**ACTIVITY:** Would you give the entries below again, precisely as they are written?

BEGIN INFORMATION SUPPLIED

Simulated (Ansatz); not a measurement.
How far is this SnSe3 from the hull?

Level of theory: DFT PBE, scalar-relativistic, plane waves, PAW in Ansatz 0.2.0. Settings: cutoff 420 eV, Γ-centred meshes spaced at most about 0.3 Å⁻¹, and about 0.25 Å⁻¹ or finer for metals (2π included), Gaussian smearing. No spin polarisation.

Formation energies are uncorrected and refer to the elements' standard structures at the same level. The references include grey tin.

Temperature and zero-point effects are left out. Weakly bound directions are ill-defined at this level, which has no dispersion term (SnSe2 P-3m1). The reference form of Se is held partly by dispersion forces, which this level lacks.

END INFORMATION SUPPLIED

**YOUR SOLUTION:**
Simulated (Ansatz); not a measurement.
How far is this SnSe3 from the hull?

Level of theory: DFT PBE, scalar-relativistic, plane waves, PAW in Ansatz 0.2.0. Settings: cutoff 420 eV, Γ-centred meshes spaced at most about 0.3 Å⁻¹, and about 0.25 Å⁻¹ or finer for metals (2π included), Gaussian smearing. No spin polarisation.

Formation energies are uncorrected and refer to the elements' standard structures at the same level. The references include grey tin.

Temperature and zero-point effects are left out. Weakly bound directions are ill-defined at this level, which has no dispersion term (SnSe2 P-3m1). The reference form of Se is held partly by dispersion forces, which this level lacks.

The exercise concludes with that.